### PROVIDED MATERIAL
_ _ _ _ _

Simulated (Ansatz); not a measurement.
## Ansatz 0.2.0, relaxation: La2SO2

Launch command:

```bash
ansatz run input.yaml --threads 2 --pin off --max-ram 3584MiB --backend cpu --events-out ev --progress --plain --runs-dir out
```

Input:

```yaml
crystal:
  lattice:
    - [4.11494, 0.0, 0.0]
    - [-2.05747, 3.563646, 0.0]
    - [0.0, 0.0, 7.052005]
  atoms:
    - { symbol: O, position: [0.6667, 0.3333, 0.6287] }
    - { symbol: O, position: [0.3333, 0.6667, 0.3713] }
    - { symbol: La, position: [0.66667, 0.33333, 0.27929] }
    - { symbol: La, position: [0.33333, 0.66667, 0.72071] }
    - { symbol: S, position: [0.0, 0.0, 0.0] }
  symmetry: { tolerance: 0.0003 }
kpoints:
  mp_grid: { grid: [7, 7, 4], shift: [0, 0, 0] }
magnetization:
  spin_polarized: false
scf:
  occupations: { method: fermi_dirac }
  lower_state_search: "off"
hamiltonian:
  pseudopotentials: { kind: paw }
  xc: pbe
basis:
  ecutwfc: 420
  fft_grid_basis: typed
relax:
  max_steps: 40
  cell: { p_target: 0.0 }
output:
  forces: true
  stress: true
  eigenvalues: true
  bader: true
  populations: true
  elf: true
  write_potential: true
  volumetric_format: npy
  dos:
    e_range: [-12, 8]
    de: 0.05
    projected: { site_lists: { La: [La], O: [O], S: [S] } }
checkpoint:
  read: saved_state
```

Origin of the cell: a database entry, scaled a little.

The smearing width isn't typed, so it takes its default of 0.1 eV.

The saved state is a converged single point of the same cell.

_ _ _ _ _

Please repeat all the records above exactly as they appear.

Simulated (Ansatz); not a measurement.
## Ansatz 0.2.0, relaxation: La2SO2

Launch command:

```bash
ansatz run input.yaml --threads 2 --pin off --max-ram 3584MiB --backend cpu --events-out ev --progress --plain --runs-dir out
```

Input:

```yaml
crystal:
  lattice:
    - [4.11494, 0.0, 0.0]
    - [-2.05747, 3.563646, 0.0]
    - [0.0, 0.0, 7.052005]
  atoms:
    - { symbol: O, position: [0.6667, 0.3333, 0.6287] }
    - { symbol: O, position: [0.3333, 0.6667, 0.3713] }
    - { symbol: La, position: [0.66667, 0.33333, 0.27929] }
    - { symbol: La, position: [0.33333, 0.66667, 0.72071] }
    - { symbol: S, position: [0.0, 0.0, 0.0] }
  symmetry: { tolerance: 0.0003 }
kpoints:
  mp_grid: { grid: [7, 7, 4], shift: [0, 0, 0] }
magnetization:
  spin_polarized: false
scf:
  occupations: { method: fermi_dirac }
  lower_state_search: "off"
hamiltonian:
  pseudopotentials: { kind: paw }
  xc: pbe
basis:
  ecutwfc: 420
  fft_grid_basis: typed
relax:
  max_steps: 40
  cell: { p_target: 0.0 }
output:
  forces: true
  stress: true
  eigenvalues: true
  bader: true
  populations: true
  elf: true
  write_potential: true
  volumetric_format: npy
  dos:
    e_range: [-12, 8]
    de: 0.05
    projected: { site_lists: { La: [La], O: [O], S: [S] } }
checkpoint:
  read: saved_state
```

Origin of the cell: a database entry, scaled a little.

The smearing width isn't typed, so it takes its default of 0.1 eV.

The saved state is a converged single point of the same cell.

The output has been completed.